---+---
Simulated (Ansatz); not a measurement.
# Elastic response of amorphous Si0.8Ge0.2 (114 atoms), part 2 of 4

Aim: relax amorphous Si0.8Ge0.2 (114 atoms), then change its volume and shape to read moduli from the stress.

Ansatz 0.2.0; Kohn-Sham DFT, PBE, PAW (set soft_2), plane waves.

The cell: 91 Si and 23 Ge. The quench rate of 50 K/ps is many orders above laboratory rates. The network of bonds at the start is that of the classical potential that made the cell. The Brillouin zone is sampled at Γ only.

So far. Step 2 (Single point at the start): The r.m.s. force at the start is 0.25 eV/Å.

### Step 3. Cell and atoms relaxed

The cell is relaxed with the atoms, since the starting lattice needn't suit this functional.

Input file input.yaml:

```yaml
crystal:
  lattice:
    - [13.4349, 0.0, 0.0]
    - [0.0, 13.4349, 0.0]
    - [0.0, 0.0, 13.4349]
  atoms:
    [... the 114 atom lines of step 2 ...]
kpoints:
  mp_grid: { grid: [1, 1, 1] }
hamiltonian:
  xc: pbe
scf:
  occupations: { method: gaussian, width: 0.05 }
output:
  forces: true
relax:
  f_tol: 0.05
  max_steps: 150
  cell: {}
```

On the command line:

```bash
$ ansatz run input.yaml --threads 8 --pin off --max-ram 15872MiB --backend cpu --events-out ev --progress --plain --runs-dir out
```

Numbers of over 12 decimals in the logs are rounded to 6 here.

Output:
---+---

> _WORK ITEM_:
Beginning at the top of the records above, transcribe each line exactly up to and including the line that holds "### Step 3. Cell and atoms relaxed".

> _RESPONSE_:
Simulated (Ansatz); not a measurement.
# Elastic response of amorphous Si0.8Ge0.2 (114 atoms), part 2 of 4

Aim: relax amorphous Si0.8Ge0.2 (114 atoms), then change its volume and shape to read moduli from the stress.

Ansatz 0.2.0; Kohn-Sham DFT, PBE, PAW (set soft_2), plane waves.

The cell: 91 Si and 23 Ge. The quench rate of 50 K/ps is many orders above laboratory rates. The network of bonds at the start is that of the classical potential that made the cell. The Brillouin zone is sampled at Γ only.

So far. Step 2 (Single point at the start): The r.m.s. force at the start is 0.25 eV/Å.

### Step 3. Cell and atoms relaxed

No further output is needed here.